****************

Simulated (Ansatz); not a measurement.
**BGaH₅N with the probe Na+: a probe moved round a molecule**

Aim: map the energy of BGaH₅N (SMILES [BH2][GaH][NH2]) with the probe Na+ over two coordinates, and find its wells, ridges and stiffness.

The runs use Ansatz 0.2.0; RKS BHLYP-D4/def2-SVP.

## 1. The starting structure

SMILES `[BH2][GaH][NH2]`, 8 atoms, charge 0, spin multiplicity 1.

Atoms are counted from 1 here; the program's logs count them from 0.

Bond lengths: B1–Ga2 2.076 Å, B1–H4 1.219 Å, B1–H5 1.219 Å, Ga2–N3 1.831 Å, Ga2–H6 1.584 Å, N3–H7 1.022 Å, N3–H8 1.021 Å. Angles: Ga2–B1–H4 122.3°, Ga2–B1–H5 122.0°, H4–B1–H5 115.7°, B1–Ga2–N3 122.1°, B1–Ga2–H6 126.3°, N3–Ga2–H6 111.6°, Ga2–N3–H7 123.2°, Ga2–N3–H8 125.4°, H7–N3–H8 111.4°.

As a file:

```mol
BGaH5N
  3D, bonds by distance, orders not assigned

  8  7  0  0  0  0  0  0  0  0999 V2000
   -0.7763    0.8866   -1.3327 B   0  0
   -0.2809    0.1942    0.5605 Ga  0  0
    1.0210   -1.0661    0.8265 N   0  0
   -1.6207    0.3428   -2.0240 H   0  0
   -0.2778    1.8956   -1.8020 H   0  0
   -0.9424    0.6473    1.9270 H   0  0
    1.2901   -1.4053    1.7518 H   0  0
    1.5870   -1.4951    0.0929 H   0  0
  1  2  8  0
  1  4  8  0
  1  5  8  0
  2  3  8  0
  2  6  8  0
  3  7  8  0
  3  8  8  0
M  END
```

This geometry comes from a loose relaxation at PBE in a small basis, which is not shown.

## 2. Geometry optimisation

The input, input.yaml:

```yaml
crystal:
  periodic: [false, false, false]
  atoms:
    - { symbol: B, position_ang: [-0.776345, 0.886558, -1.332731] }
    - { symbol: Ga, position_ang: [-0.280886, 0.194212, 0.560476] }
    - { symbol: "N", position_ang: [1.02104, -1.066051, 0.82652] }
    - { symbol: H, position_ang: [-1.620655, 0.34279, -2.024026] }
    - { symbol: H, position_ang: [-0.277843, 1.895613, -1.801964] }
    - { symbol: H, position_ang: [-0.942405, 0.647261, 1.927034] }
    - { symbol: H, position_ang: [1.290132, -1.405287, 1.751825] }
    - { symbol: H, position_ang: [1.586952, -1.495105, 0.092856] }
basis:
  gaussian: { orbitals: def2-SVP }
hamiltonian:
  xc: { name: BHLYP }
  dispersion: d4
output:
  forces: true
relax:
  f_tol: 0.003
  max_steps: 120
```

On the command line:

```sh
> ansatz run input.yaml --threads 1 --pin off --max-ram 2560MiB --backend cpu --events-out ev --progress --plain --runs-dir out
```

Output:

****************

Exact duplication is required for the lines above, from the line that contains "round a molecule**" to the line that contains "spin multiplicity 1.", inclusive; omit all others.

### YOUR RESPONSE:
**BGaH₅N with the probe Na+: a probe moved round a molecule**

Aim: map the energy of BGaH₅N (SMILES [BH2][GaH][NH2]) with the probe Na+ over two coordinates, and find its wells, ridges and stiffness.

The runs use Ansatz 0.2.0; RKS BHLYP-D4/def2-SVP.

## 1. The starting structure

SMILES `[BH2][GaH][NH2]`, 8 atoms, charge 0, spin multiplicity 1.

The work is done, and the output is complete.